** Extracted data follows **

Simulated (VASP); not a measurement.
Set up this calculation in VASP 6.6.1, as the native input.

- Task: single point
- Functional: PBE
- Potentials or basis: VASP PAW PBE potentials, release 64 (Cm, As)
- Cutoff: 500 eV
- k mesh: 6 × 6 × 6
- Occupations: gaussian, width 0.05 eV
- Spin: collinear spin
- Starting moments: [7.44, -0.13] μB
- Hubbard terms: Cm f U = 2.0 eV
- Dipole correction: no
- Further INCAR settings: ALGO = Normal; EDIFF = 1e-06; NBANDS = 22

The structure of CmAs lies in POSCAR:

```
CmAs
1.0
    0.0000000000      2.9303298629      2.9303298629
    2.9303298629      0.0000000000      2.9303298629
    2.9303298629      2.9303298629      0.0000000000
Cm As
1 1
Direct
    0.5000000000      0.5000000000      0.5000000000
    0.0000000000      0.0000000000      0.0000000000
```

** End of Extracted data **

Brief: Repeat word for word every line from the start of the entries to the line holding "- Further INCAR", inclusive, and nothing else.

Result:
Simulated (VASP); not a measurement.
Set up this calculation in VASP 6.6.1, as the native input.

- Task: single point
- Functional: PBE
- Potentials or basis: VASP PAW PBE potentials, release 64 (Cm, As)
- Cutoff: 500 eV
- k mesh: 6 × 6 × 6
- Occupations: gaussian, width 0.05 eV
- Spin: collinear spin
- Starting moments: [7.44, -0.13] μB
- Hubbard terms: Cm f U = 2.0 eV
- Dipole correction: no
- Further INCAR settings: ALGO = Normal; EDIFF = 1e-06; NBANDS = 22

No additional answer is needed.